### Raw data
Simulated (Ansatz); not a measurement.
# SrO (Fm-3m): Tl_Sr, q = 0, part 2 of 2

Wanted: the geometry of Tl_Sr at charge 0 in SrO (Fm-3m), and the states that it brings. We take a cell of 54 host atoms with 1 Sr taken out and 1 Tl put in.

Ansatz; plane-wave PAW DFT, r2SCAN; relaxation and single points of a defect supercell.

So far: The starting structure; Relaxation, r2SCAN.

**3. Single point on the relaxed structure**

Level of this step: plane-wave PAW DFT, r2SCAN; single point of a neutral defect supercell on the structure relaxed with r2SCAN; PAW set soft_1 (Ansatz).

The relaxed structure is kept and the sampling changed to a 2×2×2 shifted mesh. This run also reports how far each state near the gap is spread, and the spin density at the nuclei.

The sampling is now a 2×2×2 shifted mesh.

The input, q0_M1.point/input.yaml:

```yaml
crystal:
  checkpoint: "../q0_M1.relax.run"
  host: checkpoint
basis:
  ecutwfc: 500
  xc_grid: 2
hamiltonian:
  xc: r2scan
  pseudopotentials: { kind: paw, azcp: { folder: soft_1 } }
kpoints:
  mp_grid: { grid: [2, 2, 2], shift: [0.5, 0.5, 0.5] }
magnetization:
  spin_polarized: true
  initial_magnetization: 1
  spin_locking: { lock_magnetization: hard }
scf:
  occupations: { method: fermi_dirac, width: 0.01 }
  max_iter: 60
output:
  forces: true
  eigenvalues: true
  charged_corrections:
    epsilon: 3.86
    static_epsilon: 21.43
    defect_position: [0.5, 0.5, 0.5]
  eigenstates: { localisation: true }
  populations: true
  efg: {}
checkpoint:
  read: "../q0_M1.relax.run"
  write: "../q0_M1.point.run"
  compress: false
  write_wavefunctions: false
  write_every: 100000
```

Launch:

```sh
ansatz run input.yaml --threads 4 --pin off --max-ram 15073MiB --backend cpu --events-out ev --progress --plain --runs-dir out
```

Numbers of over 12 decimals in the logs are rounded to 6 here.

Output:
######

Beginning at the top of the entries above, output each line exactly, and end with the line in which "Ansatz; plane-wave PAW" appears.

### Worked solution
Simulated (Ansatz); not a measurement.
# SrO (Fm-3m): Tl_Sr, q = 0, part 2 of 2

Wanted: the geometry of Tl_Sr at charge 0 in SrO (Fm-3m), and the states that it brings. We take a cell of 54 host atoms with 1 Sr taken out and 1 Tl put in.

Ansatz; plane-wave PAW DFT, r2SCAN; relaxation and single points of a defect supercell.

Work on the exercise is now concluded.